Dataset records:
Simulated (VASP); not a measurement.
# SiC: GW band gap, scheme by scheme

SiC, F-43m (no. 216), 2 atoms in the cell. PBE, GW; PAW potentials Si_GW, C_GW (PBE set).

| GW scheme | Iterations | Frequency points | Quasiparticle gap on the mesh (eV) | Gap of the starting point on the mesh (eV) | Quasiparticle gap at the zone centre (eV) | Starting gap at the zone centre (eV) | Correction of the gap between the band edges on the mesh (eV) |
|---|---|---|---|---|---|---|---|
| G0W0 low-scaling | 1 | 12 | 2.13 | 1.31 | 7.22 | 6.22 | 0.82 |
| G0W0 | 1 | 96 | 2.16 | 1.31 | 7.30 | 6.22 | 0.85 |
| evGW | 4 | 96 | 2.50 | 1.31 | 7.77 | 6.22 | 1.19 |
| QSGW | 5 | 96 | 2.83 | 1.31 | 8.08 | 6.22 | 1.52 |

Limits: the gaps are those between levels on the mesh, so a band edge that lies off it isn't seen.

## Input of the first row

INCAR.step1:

Activity:
Copy all the data. Match it exactly.

Answer space:
Simulated (VASP); not a measurement.
# SiC: GW band gap, scheme by scheme

SiC, F-43m (no. 216), 2 atoms in the cell. PBE, GW; PAW potentials Si_GW, C_GW (PBE set).

| GW scheme | Iterations | Frequency points | Quasiparticle gap on the mesh (eV) | Gap of the starting point on the mesh (eV) | Quasiparticle gap at the zone centre (eV) | Starting gap at the zone centre (eV) | Correction of the gap between the band edges on the mesh (eV) |
|---|---|---|---|---|---|---|---|
| G0W0 low-scaling | 1 | 12 | 2.13 | 1.31 | 7.22 | 6.22 | 0.82 |
| G0W0 | 1 | 96 | 2.16 | 1.31 | 7.30 | 6.22 | 0.85 |
| evGW | 4 | 96 | 2.50 | 1.31 | 7.77 | 6.22 | 1.19 |
| QSGW | 5 | 96 | 2.83 | 1.31 | 8.08 | 6.22 | 1.52 |

Limits: the gaps are those between levels on the mesh, so a band edge that lies off it isn't seen.

## Input of the first row

INCAR.step1:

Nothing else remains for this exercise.